Requirement:
Could you set down exactly the lines of the data below, starting at the one that holds "Crystal: YSi2Ni2." and ending at the one that holds "The cell isn't", both included, and only those?

Data provided:
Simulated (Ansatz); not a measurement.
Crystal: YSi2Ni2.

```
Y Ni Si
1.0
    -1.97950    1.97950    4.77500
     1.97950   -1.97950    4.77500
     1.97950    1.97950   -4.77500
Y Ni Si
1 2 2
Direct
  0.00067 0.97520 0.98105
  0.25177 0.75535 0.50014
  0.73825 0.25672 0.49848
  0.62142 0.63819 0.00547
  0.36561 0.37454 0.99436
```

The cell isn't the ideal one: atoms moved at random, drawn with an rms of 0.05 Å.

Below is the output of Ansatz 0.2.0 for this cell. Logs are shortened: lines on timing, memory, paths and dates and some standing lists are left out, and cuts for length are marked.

Task answer:
Crystal: YSi2Ni2.

```
Y Ni Si
1.0
    -1.97950    1.97950    4.77500
     1.97950   -1.97950    4.77500
     1.97950    1.97950   -4.77500
Y Ni Si
1 2 2
Direct
  0.00067 0.97520 0.98105
  0.25177 0.75535 0.50014
  0.73825 0.25672 0.49848
  0.62142 0.63819 0.00547
  0.36561 0.37454 0.99436
```

The cell isn't the ideal one: atoms moved at random, drawn with an rms of 0.05 Å.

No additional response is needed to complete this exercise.